§ Source information
=== Section Start ===

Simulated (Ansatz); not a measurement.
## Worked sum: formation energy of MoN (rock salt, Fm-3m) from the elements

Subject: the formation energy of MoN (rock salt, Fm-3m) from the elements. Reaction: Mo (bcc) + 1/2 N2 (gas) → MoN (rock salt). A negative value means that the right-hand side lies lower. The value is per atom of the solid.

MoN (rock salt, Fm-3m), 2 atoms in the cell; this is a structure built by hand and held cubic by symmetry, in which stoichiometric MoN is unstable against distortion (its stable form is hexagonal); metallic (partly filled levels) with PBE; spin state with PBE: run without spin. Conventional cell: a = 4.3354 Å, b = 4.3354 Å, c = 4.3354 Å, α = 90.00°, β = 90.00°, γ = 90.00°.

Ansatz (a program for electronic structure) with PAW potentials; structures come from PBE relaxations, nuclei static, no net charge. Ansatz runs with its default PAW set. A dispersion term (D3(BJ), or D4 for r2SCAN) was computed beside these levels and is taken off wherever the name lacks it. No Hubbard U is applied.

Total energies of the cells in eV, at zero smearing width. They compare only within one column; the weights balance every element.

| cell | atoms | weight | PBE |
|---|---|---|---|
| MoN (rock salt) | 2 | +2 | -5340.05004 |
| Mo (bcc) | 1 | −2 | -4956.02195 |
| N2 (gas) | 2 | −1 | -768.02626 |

=== Section End ===

§ Work item
What is wanted is every line from the first line of the entries through the line that contains "Ansatz (a program", given again exactly.

§ Your response
Simulated (Ansatz); not a measurement.
## Worked sum: formation energy of MoN (rock salt, Fm-3m) from the elements

Subject: the formation energy of MoN (rock salt, Fm-3m) from the elements. Reaction: Mo (bcc) + 1/2 N2 (gas) → MoN (rock salt). A negative value means that the right-hand side lies lower. The value is per atom of the solid.

MoN (rock salt, Fm-3m), 2 atoms in the cell; this is a structure built by hand and held cubic by symmetry, in which stoichiometric MoN is unstable against distortion (its stable form is hexagonal); metallic (partly filled levels) with PBE; spin state with PBE: run without spin. Conventional cell: a = 4.3354 Å, b = 4.3354 Å, c = 4.3354 Å, α = 90.00°, β = 90.00°, γ = 90.00°.

Ansatz (a program for electronic structure) with PAW potentials; structures come from PBE relaxations, nuclei static, no net charge. Ansatz runs with its default PAW set. A dispersion term (D3(BJ), or D4 for r2SCAN) was computed beside these levels and is taken off wherever the name lacks it. No Hubbard U is applied.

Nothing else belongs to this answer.